═════ Supplied information ═════

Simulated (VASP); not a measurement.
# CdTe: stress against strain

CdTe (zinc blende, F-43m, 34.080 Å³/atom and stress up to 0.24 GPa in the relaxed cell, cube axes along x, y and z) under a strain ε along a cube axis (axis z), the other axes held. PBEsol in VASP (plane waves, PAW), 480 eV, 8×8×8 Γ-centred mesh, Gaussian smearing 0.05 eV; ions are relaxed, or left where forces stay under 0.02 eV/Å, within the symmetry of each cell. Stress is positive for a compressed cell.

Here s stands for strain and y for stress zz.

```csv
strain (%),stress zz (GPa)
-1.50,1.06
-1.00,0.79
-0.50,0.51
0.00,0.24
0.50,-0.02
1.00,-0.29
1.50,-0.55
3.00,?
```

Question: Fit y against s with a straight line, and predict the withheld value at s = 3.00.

═════

*Brief*. Reproduce the lines of the records exactly, from the first one through the line that contains "# CdTe: stress against strain".

*Result*.
Simulated (VASP); not a measurement.
# CdTe: stress against strain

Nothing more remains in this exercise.